» Given information
————————

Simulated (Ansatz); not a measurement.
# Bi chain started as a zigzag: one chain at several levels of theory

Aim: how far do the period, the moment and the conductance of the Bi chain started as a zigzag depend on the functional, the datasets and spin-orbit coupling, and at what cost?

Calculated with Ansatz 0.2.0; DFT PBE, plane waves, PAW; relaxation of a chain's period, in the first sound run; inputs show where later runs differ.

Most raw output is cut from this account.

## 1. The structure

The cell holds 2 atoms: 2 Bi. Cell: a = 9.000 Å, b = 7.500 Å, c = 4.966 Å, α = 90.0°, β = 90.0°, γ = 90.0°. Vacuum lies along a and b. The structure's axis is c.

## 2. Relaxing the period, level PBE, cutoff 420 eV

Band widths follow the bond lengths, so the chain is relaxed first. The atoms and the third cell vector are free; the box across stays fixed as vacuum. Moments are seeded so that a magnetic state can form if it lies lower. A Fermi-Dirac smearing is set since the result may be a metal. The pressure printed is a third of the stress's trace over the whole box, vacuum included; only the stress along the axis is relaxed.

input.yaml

————————

» Work task
Copy every record shown above, exactly and completely.

» Written response
Simulated (Ansatz); not a measurement.
# Bi chain started as a zigzag: one chain at several levels of theory

Aim: how far do the period, the moment and the conductance of the Bi chain started as a zigzag depend on the functional, the datasets and spin-orbit coupling, and at what cost?

Calculated with Ansatz 0.2.0; DFT PBE, plane waves, PAW; relaxation of a chain's period, in the first sound run; inputs show where later runs differ.

Most raw output is cut from this account.

## 1. The structure

The cell holds 2 atoms: 2 Bi. Cell: a = 9.000 Å, b = 7.500 Å, c = 4.966 Å, α = 90.0°, β = 90.0°, γ = 90.0°. Vacuum lies along a and b. The structure's axis is c.

## 2. Relaxing the period, level PBE, cutoff 420 eV

Band widths follow the bond lengths, so the chain is relaxed first. The atoms and the third cell vector are free; the box across stays fixed as vacuum. Moments are seeded so that a magnetic state can form if it lies lower. A Fermi-Dirac smearing is set since the result may be a metal. The pressure printed is a third of the stress's trace over the whole box, vacuum included; only the stress along the axis is relaxed.

input.yaml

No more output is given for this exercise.